§ Assigned task: Below are records; quote them exactly from the first line through the line that contains "Level of theory: DFT, PBE, scalar-relativistic, spin".

##### Provided information
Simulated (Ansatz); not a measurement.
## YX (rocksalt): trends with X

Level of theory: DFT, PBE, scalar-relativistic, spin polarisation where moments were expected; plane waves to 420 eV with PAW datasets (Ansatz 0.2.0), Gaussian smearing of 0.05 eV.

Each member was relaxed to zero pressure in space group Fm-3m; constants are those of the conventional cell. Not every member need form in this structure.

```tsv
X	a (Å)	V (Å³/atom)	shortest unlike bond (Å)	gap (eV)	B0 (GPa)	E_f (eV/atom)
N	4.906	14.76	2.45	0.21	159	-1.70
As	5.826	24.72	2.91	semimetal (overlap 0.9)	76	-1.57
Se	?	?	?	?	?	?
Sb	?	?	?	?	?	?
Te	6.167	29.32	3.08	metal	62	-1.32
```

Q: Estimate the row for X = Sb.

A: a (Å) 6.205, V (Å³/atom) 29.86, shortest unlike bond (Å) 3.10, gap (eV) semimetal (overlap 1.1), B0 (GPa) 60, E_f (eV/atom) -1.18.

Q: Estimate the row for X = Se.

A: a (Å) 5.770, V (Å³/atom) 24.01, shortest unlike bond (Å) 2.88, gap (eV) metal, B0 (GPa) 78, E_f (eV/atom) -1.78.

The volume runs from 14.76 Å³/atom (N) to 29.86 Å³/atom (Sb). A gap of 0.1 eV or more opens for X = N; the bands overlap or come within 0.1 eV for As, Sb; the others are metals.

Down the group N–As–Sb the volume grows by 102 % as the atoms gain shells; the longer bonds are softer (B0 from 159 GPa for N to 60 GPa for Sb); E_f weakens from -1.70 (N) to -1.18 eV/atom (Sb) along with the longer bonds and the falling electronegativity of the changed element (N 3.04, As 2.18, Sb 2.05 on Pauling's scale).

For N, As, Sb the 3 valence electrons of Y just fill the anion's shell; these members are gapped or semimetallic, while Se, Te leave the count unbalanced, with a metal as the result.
##########

§ Your solution:
Simulated (Ansatz); not a measurement.
## YX (rocksalt): trends with X

Level of theory: DFT, PBE, scalar-relativistic, spin polarisation where moments were expected; plane waves to 420 eV with PAW datasets (Ansatz 0.2.0), Gaussian smearing of 0.05 eV.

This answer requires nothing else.